# Assigned task:
Return every record in full. Match each one exactly.

+===+
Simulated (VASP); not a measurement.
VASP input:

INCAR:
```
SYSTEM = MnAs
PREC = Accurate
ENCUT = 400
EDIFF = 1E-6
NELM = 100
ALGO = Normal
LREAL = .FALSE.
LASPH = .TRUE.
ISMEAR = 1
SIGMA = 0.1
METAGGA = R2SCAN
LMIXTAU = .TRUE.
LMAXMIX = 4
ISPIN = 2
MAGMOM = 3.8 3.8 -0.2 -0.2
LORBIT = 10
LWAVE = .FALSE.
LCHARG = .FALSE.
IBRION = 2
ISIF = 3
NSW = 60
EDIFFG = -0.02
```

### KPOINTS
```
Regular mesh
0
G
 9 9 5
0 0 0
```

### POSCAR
+===+

# Answer area:
Simulated (VASP); not a measurement.
VASP input:

INCAR:
```
SYSTEM = MnAs
PREC = Accurate
ENCUT = 400
EDIFF = 1E-6
NELM = 100
ALGO = Normal
LREAL = .FALSE.
LASPH = .TRUE.
ISMEAR = 1
SIGMA = 0.1
METAGGA = R2SCAN
LMIXTAU = .TRUE.
LMAXMIX = 4
ISPIN = 2
MAGMOM = 3.8 3.8 -0.2 -0.2
LORBIT = 10
LWAVE = .FALSE.
LCHARG = .FALSE.
IBRION = 2
ISIF = 3
NSW = 60
EDIFFG = -0.02
```

### KPOINTS
```
Regular mesh
0
G
 9 9 5
0 0 0
```

### POSCAR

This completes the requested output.